Retype the records below exactly. Leave nothing out.

### RAW DATA
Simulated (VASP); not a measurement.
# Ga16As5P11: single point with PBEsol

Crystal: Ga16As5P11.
######

## WRITTEN RESPONSE
Simulated (VASP); not a measurement.
# Ga16As5P11: single point with PBEsol

Crystal: Ga16As5P11.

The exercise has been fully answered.